__ACTION ITEM__. Once you reach the line containing "pattern of ZnAs2Pb2**" in the data below, restate each line word for word up to and including the one containing "The structure is".

__AVAILABLE DATA__.
- Opening Delimiter -

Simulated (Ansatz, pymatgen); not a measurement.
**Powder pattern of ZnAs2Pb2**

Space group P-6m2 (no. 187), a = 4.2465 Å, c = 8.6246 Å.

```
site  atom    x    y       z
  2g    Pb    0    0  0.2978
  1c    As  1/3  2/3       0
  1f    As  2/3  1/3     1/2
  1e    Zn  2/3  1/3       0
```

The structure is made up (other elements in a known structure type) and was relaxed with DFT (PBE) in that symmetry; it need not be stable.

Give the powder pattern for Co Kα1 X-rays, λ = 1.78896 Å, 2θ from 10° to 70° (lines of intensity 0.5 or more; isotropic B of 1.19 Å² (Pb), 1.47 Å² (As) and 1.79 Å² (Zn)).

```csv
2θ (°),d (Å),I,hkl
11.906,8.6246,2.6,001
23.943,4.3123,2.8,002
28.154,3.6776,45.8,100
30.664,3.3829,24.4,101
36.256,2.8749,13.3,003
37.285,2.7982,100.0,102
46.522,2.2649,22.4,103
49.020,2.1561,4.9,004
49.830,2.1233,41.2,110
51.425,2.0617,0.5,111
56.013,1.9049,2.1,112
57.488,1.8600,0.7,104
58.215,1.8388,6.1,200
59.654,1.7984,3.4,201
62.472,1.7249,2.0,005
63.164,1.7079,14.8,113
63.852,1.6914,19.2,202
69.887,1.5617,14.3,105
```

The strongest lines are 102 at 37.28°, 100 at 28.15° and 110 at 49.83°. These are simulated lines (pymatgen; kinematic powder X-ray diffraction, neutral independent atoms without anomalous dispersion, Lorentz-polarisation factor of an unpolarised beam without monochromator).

- Closing Delimiter -

__EXERCISE ANSWER__.
**Powder pattern of ZnAs2Pb2**

Space group P-6m2 (no. 187), a = 4.2465 Å, c = 8.6246 Å.

```
site  atom    x    y       z
  2g    Pb    0    0  0.2978
  1c    As  1/3  2/3       0
  1f    As  2/3  1/3     1/2
  1e    Zn  2/3  1/3       0
```

The structure is made up (other elements in a known structure type) and was relaxed with DFT (PBE) in that symmetry; it need not be stable.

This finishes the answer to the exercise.